## [Material supplied]
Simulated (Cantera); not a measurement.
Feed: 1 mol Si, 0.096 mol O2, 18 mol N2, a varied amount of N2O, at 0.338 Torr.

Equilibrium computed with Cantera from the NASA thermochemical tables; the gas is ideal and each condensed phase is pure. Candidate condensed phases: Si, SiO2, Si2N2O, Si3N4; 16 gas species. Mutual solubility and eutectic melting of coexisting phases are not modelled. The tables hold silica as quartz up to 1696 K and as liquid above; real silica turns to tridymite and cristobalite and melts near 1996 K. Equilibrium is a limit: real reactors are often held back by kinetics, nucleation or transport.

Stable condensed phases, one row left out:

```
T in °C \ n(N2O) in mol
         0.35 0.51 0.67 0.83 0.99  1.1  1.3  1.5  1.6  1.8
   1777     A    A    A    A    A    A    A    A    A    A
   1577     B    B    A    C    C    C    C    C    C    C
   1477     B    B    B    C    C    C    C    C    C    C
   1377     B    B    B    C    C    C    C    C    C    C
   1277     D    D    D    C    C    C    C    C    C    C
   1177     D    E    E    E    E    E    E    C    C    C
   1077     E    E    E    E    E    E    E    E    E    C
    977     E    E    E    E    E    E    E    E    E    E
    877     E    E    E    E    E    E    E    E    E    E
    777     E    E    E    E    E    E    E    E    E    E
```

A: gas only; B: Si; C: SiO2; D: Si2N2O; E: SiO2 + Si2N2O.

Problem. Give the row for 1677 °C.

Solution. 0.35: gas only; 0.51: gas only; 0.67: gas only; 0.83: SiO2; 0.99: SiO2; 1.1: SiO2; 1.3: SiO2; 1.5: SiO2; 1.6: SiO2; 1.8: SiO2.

## [Work item]
The required answer is the run of lines above, starting at the line with "A: gas only;" and ending at the line with "Problem. Give the row for 1677 °C.", reproduced exactly with both ends.

## [Task solution]
A: gas only; B: Si; C: SiO2; D: Si2N2O; E: SiO2 + Si2N2O.

Problem. Give the row for 1677 °C.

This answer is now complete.